Records shown:
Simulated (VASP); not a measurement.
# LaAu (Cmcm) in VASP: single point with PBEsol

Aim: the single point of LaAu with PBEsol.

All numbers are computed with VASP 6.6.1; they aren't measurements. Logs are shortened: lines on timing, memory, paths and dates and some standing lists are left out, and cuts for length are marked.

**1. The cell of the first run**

Exercise:
From the preceding material, extract every line exactly.

Answer box:
Simulated (VASP); not a measurement.
# LaAu (Cmcm) in VASP: single point with PBEsol

Aim: the single point of LaAu with PBEsol.

All numbers are computed with VASP 6.6.1; they aren't measurements. Logs are shortened: lines on timing, memory, paths and dates and some standing lists are left out, and cuts for length are marked.

**1. The cell of the first run**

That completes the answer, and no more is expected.